___ SOURCE INFORMATION
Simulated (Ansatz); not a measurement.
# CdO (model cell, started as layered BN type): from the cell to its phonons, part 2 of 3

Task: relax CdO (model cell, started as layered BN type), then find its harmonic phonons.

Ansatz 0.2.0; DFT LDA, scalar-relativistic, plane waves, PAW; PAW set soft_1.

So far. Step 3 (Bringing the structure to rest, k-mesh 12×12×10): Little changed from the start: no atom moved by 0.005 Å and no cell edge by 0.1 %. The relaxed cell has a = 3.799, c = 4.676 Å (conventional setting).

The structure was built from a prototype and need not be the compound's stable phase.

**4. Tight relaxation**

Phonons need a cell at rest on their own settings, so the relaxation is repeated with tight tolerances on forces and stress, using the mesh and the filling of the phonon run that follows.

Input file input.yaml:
______

REQUIRED ACTION: For the records above, restate every line word for word.

EXERCISE RESULT:
Simulated (Ansatz); not a measurement.
# CdO (model cell, started as layered BN type): from the cell to its phonons, part 2 of 3

Task: relax CdO (model cell, started as layered BN type), then find its harmonic phonons.

Ansatz 0.2.0; DFT LDA, scalar-relativistic, plane waves, PAW; PAW set soft_1.

So far. Step 3 (Bringing the structure to rest, k-mesh 12×12×10): Little changed from the start: no atom moved by 0.005 Å and no cell edge by 0.1 %. The relaxed cell has a = 3.799, c = 4.676 Å (conventional setting).

The structure was built from a prototype and need not be the compound's stable phase.

**4. Tight relaxation**

Phonons need a cell at rest on their own settings, so the relaxation is repeated with tight tolerances on forces and stress, using the mesh and the filling of the phonon run that follows.

Input file input.yaml:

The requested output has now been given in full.